# [EXERCISE]
Only one stretch of the data below is wanted: the lines from the one with "Pressure | 1.4 GPa |" through the one with "smearing width) |", repeated exactly.

# [DATA]

^^^^^^^^^^^^^^^^

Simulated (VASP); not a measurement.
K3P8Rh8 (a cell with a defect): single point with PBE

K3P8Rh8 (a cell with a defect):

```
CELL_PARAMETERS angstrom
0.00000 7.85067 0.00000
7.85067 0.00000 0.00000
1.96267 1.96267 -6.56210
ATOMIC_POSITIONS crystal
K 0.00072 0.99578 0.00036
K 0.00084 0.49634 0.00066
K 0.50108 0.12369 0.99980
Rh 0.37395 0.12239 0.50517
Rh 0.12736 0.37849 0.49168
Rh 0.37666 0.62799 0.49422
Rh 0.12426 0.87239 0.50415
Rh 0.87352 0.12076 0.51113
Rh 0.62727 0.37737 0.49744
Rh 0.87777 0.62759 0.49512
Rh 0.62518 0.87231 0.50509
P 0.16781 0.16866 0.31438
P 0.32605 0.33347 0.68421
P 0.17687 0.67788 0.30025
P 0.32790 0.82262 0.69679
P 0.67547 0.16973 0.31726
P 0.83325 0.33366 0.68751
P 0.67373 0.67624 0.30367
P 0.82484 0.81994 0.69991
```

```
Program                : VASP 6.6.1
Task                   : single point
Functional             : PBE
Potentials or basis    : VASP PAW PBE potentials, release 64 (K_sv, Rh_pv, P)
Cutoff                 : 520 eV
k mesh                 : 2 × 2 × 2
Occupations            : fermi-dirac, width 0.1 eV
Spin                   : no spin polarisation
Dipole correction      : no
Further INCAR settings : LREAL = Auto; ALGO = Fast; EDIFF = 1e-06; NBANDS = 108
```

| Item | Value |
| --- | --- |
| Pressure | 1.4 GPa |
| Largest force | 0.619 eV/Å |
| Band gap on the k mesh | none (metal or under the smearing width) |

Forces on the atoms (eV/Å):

^^^^^^^^^^^^^^^^

# [WORKED SOLUTION]
| Pressure | 1.4 GPa |
| Largest force | 0.619 eV/Å |
| Band gap on the k mesh | none (metal or under the smearing width) |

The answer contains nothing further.